** Opening LISTED RECORDS block **

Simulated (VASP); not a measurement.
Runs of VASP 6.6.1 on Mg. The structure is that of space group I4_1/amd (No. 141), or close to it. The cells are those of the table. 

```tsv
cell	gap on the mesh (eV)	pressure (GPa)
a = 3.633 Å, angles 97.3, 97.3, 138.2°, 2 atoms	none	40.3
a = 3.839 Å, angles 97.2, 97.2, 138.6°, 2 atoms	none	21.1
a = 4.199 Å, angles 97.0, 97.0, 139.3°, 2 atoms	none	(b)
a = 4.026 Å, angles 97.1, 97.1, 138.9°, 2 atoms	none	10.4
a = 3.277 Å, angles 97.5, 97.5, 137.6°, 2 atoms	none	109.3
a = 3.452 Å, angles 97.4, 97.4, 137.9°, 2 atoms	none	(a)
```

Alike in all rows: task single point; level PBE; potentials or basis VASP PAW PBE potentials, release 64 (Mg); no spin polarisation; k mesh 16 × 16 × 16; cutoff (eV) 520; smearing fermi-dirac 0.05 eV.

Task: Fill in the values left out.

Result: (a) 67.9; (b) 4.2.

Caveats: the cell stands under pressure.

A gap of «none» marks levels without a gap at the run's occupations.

** Closing LISTED RECORDS block **

> [ASSIGNED TASK]: Copy exactly the lines that run from the first line of the data to the line containing "Caveats: the cell stands under pressure.", please, with both ends included and nothing else.

> [RESPONSE AREA]:
Simulated (VASP); not a measurement.
Runs of VASP 6.6.1 on Mg. The structure is that of space group I4_1/amd (No. 141), or close to it. The cells are those of the table. 

```tsv
cell	gap on the mesh (eV)	pressure (GPa)
a = 3.633 Å, angles 97.3, 97.3, 138.2°, 2 atoms	none	40.3
a = 3.839 Å, angles 97.2, 97.2, 138.6°, 2 atoms	none	21.1
a = 4.199 Å, angles 97.0, 97.0, 139.3°, 2 atoms	none	(b)
a = 4.026 Å, angles 97.1, 97.1, 138.9°, 2 atoms	none	10.4
a = 3.277 Å, angles 97.5, 97.5, 137.6°, 2 atoms	none	109.3
a = 3.452 Å, angles 97.4, 97.4, 137.9°, 2 atoms	none	(a)
```

Alike in all rows: task single point; level PBE; potentials or basis VASP PAW PBE potentials, release 64 (Mg); no spin polarisation; k mesh 16 × 16 × 16; cutoff (eV) 520; smearing fermi-dirac 0.05 eV.

Task: Fill in the values left out.

Result: (a) 67.9; (b) 4.2.

Caveats: the cell stands under pressure.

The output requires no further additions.